▸ Work item
Exactly as they appear, copy the lines from the start of the entries below to the line containing "With the program's", both ends included.

▸ Data section
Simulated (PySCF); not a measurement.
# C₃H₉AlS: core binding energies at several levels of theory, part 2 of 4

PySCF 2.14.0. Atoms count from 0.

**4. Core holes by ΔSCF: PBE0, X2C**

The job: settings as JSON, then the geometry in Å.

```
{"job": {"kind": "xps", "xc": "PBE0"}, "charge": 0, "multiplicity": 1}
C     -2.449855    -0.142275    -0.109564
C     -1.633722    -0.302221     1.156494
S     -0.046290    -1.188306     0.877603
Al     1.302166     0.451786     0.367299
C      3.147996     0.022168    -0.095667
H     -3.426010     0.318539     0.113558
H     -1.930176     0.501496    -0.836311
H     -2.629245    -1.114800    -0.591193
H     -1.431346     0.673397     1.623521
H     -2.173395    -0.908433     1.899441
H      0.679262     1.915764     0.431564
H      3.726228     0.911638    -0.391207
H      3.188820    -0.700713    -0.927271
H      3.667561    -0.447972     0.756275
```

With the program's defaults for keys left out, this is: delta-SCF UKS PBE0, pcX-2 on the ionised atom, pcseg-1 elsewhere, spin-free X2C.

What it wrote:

▸ Exercise solution
Simulated (PySCF); not a measurement.
# C₃H₉AlS: core binding energies at several levels of theory, part 2 of 4

PySCF 2.14.0. Atoms count from 0.

**4. Core holes by ΔSCF: PBE0, X2C**

The job: settings as JSON, then the geometry in Å.

```
{"job": {"kind": "xps", "xc": "PBE0"}, "charge": 0, "multiplicity": 1}
C     -2.449855    -0.142275    -0.109564
C     -1.633722    -0.302221     1.156494
S     -0.046290    -1.188306     0.877603
Al     1.302166     0.451786     0.367299
C      3.147996     0.022168    -0.095667
H     -3.426010     0.318539     0.113558
H     -1.930176     0.501496    -0.836311
H     -2.629245    -1.114800    -0.591193
H     -1.431346     0.673397     1.623521
H     -2.173395    -0.908433     1.899441
H      0.679262     1.915764     0.431564
H      3.726228     0.911638    -0.391207
H      3.188820    -0.700713    -0.927271
H      3.667561    -0.447972     0.756275
```

With the program's defaults for keys left out, this is: delta-SCF UKS PBE0, pcX-2 on the ionised atom, pcseg-1 elsewhere, spin-free X2C.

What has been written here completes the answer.